* **WORK REQUEST**: Where a line looks odd, keep it as it is and transcribe all the material.

* **DATA SECTION**:
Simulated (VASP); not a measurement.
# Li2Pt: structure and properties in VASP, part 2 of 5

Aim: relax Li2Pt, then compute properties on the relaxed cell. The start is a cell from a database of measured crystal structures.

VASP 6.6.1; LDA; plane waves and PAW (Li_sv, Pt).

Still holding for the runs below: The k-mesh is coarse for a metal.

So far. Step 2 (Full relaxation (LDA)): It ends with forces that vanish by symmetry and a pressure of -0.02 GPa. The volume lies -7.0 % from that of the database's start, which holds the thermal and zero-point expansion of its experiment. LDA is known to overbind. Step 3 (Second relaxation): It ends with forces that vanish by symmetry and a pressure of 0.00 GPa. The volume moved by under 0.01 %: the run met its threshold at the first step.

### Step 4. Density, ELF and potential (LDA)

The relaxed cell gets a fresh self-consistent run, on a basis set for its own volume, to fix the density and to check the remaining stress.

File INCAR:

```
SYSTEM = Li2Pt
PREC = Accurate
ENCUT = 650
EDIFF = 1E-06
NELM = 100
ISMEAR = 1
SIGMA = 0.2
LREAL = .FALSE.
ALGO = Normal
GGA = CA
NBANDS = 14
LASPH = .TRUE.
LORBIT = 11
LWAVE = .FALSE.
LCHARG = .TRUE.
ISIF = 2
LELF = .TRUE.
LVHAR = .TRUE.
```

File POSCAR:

* **WORKED SOLUTION**:
Simulated (VASP); not a measurement.
# Li2Pt: structure and properties in VASP, part 2 of 5

Aim: relax Li2Pt, then compute properties on the relaxed cell. The start is a cell from a database of measured crystal structures.

VASP 6.6.1; LDA; plane waves and PAW (Li_sv, Pt).

Still holding for the runs below: The k-mesh is coarse for a metal.

So far. Step 2 (Full relaxation (LDA)): It ends with forces that vanish by symmetry and a pressure of -0.02 GPa. The volume lies -7.0 % from that of the database's start, which holds the thermal and zero-point expansion of its experiment. LDA is known to overbind. Step 3 (Second relaxation): It ends with forces that vanish by symmetry and a pressure of 0.00 GPa. The volume moved by under 0.01 %: the run met its threshold at the first step.

### Step 4. Density, ELF and potential (LDA)

The relaxed cell gets a fresh self-consistent run, on a basis set for its own volume, to fix the density and to check the remaining stress.

File INCAR:

```
SYSTEM = Li2Pt
PREC = Accurate
ENCUT = 650
EDIFF = 1E-06
NELM = 100
ISMEAR = 1
SIGMA = 0.2
LREAL = .FALSE.
ALGO = Normal
GGA = CA
NBANDS = 14
LASPH = .TRUE.
LORBIT = 11
LWAVE = .FALSE.
LCHARG = .TRUE.
ISIF = 2
LELF = .TRUE.
LVHAR = .TRUE.
```

File POSCAR:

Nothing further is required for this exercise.